◆ BRIEF
A verbatim reproduction of all the entries is needed.

◆ DATA EXTRACTS
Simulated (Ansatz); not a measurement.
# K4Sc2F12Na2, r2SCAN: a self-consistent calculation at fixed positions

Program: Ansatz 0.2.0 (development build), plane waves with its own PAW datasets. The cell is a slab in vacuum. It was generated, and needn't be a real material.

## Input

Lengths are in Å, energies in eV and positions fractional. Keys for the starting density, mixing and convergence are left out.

◆ TASK SOLUTION
Simulated (Ansatz); not a measurement.
# K4Sc2F12Na2, r2SCAN: a self-consistent calculation at fixed positions

Program: Ansatz 0.2.0 (development build), plane waves with its own PAW datasets. The cell is a slab in vacuum. It was generated, and needn't be a real material.

## Input

Lengths are in Å, energies in eV and positions fractional. Keys for the starting density, mixing and convergence are left out.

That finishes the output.